[[ Stored data open ]]

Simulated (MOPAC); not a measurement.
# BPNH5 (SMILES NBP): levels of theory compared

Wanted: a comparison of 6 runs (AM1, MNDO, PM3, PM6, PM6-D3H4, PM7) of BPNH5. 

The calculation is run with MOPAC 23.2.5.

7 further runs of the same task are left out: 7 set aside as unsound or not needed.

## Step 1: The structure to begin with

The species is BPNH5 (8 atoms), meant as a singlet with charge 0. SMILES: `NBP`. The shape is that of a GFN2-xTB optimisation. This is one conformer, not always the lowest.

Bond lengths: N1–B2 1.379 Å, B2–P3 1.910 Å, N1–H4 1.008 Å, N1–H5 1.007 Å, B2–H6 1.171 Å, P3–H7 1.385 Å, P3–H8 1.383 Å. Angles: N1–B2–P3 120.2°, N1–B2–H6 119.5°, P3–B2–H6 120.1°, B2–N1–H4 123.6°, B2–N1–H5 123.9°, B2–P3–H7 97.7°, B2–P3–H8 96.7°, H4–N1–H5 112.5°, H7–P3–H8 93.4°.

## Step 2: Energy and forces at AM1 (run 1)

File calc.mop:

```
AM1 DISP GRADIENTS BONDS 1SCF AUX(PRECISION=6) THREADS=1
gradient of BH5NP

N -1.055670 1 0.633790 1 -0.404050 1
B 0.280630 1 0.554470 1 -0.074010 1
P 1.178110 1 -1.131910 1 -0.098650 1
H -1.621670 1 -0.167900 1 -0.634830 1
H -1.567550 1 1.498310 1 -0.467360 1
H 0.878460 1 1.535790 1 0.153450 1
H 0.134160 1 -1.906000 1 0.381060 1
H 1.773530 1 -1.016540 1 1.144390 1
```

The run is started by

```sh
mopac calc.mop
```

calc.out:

[[ Stored data closed ]]

Required action: Using only the entries above, output the line with "Wanted: a comparison", the line with "The species is", and all lines between them, exactly as they stand.

Exercise output:
Wanted: a comparison of 6 runs (AM1, MNDO, PM3, PM6, PM6-D3H4, PM7) of BPNH5. 

The calculation is run with MOPAC 23.2.5.

7 further runs of the same task are left out: 7 set aside as unsound or not needed.

## Step 1: The structure to begin with

The species is BPNH5 (8 atoms), meant as a singlet with charge 0. SMILES: `NBP`. The shape is that of a GFN2-xTB optimisation. This is one conformer, not always the lowest.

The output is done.